# # #

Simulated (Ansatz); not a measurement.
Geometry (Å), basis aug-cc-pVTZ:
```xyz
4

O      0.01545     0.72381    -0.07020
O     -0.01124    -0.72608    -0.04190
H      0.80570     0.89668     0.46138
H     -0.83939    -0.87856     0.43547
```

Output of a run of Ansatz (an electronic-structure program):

# # #

Task item — When the entries above are retyped, each line must stay exactly as it is.

Exercise response —
Simulated (Ansatz); not a measurement.
Geometry (Å), basis aug-cc-pVTZ:
```xyz
4

O      0.01545     0.72381    -0.07020
O     -0.01124    -0.72608    -0.04190
H      0.80570     0.89668     0.46138
H     -0.83939    -0.87856     0.43547
```

Output of a run of Ansatz (an electronic-structure program):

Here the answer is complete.